■ **REQUIREMENT**: Look through the data below for the line with "# AlBSi (singlet): inputs that go wrong" and the line with "## Step 1: The geometry", then output those two and all lines in between, exactly as written.

____ DATA RECORDS
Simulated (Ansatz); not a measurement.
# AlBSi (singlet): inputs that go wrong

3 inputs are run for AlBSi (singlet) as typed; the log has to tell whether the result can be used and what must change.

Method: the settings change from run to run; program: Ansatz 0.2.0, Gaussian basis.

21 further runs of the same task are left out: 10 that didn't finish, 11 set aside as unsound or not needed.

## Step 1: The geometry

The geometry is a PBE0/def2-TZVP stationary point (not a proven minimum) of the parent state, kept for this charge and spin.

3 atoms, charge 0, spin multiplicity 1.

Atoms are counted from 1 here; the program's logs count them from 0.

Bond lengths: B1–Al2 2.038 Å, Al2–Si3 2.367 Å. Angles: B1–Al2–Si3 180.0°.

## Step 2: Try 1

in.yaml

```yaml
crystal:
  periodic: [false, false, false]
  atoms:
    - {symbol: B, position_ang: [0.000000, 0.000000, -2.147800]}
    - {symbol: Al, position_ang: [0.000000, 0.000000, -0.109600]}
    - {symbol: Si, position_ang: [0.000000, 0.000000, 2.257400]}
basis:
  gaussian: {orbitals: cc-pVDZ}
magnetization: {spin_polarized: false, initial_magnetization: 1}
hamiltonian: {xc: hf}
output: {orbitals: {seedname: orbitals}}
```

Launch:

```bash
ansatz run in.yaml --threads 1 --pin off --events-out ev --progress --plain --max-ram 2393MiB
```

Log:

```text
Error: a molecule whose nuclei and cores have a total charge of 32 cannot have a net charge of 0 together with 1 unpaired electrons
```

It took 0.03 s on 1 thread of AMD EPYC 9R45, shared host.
________

■ **RESPONSE BOX**:
# AlBSi (singlet): inputs that go wrong

3 inputs are run for AlBSi (singlet) as typed; the log has to tell whether the result can be used and what must change.

Method: the settings change from run to run; program: Ansatz 0.2.0, Gaussian basis.

21 further runs of the same task are left out: 10 that didn't finish, 11 set aside as unsound or not needed.

## Step 1: The geometry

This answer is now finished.